## EXTRACTED INFORMATION
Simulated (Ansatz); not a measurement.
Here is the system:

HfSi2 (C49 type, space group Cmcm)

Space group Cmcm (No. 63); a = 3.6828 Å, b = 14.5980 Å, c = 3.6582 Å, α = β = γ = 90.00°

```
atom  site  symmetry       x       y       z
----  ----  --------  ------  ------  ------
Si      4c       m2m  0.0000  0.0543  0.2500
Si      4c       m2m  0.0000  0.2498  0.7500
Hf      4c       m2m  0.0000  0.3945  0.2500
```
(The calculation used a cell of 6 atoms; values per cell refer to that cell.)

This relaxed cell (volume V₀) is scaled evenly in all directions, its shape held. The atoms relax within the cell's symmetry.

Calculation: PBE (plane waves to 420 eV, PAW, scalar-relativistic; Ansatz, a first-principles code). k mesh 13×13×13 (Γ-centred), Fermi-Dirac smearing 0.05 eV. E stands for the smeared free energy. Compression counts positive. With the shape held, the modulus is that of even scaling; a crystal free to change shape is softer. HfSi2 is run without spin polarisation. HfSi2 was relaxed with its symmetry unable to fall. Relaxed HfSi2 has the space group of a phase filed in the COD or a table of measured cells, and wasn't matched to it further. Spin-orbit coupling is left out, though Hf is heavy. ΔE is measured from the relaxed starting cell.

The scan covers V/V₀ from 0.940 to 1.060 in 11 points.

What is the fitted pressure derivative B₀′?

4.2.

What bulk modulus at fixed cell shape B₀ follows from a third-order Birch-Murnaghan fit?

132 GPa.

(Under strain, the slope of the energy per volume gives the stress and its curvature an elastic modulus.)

## ACTIVITY
What you should produce is an exact copy of the records above.

## TASK SOLUTION
Simulated (Ansatz); not a measurement.
Here is the system:

HfSi2 (C49 type, space group Cmcm)

Space group Cmcm (No. 63); a = 3.6828 Å, b = 14.5980 Å, c = 3.6582 Å, α = β = γ = 90.00°

```
atom  site  symmetry       x       y       z
----  ----  --------  ------  ------  ------
Si      4c       m2m  0.0000  0.0543  0.2500
Si      4c       m2m  0.0000  0.2498  0.7500
Hf      4c       m2m  0.0000  0.3945  0.2500
```
(The calculation used a cell of 6 atoms; values per cell refer to that cell.)

This relaxed cell (volume V₀) is scaled evenly in all directions, its shape held. The atoms relax within the cell's symmetry.

Calculation: PBE (plane waves to 420 eV, PAW, scalar-relativistic; Ansatz, a first-principles code). k mesh 13×13×13 (Γ-centred), Fermi-Dirac smearing 0.05 eV. E stands for the smeared free energy. Compression counts positive. With the shape held, the modulus is that of even scaling; a crystal free to change shape is softer. HfSi2 is run without spin polarisation. HfSi2 was relaxed with its symmetry unable to fall. Relaxed HfSi2 has the space group of a phase filed in the COD or a table of measured cells, and wasn't matched to it further. Spin-orbit coupling is left out, though Hf is heavy. ΔE is measured from the relaxed starting cell.

The scan covers V/V₀ from 0.940 to 1.060 in 11 points.

What is the fitted pressure derivative B₀′?

4.2.

What bulk modulus at fixed cell shape B₀ follows from a third-order Birch-Murnaghan fit?

132 GPa.

(Under strain, the slope of the energy per volume gives the stress and its curvature an elastic modulus.)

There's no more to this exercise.